■ ■ ■

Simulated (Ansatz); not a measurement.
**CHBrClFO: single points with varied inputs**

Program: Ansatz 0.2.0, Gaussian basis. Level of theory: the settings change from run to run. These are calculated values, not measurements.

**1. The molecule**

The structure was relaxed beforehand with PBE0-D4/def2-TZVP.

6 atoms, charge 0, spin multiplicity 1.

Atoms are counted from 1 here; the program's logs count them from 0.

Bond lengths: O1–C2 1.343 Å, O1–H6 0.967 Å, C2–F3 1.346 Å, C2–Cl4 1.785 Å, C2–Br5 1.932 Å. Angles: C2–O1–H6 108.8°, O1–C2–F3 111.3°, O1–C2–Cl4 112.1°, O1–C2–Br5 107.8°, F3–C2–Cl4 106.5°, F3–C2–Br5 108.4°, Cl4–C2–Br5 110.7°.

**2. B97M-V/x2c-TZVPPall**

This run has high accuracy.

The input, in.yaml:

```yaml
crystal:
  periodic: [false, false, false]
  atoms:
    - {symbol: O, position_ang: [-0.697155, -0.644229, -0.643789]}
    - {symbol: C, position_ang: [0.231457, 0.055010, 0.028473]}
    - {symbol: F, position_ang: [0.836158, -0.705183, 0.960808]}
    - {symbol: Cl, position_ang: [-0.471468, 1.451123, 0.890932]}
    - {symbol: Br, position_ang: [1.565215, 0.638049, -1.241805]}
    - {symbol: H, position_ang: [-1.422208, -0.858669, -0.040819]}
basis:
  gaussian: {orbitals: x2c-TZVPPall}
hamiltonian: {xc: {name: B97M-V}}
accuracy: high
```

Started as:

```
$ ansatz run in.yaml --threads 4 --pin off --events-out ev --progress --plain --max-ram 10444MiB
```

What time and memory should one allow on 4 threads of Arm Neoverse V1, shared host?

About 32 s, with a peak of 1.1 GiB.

■ ■ ■

▶ **WORK TASK**:
An exact, complete copy of the lines above from the one with "Atoms are counted" through the one with "What time and" is the whole answer.

▶ **EXERCISE ANSWER**:
Atoms are counted from 1 here; the program's logs count them from 0.

Bond lengths: O1–C2 1.343 Å, O1–H6 0.967 Å, C2–F3 1.346 Å, C2–Cl4 1.785 Å, C2–Br5 1.932 Å. Angles: C2–O1–H6 108.8°, O1–C2–F3 111.3°, O1–C2–Cl4 112.1°, O1–C2–Br5 107.8°, F3–C2–Cl4 106.5°, F3–C2–Br5 108.4°, Cl4–C2–Br5 110.7°.

**2. B97M-V/x2c-TZVPPall**

This run has high accuracy.

The input, in.yaml:

```yaml
crystal:
  periodic: [false, false, false]
  atoms:
    - {symbol: O, position_ang: [-0.697155, -0.644229, -0.643789]}
    - {symbol: C, position_ang: [0.231457, 0.055010, 0.028473]}
    - {symbol: F, position_ang: [0.836158, -0.705183, 0.960808]}
    - {symbol: Cl, position_ang: [-0.471468, 1.451123, 0.890932]}
    - {symbol: Br, position_ang: [1.565215, 0.638049, -1.241805]}
    - {symbol: H, position_ang: [-1.422208, -0.858669, -0.040819]}
basis:
  gaussian: {orbitals: x2c-TZVPPall}
hamiltonian: {xc: {name: B97M-V}}
accuracy: high
```

Started as:

```
$ ansatz run in.yaml --threads 4 --pin off --events-out ev --progress --plain --max-ram 10444MiB
```

What time and memory should one allow on 4 threads of Arm Neoverse V1, shared host?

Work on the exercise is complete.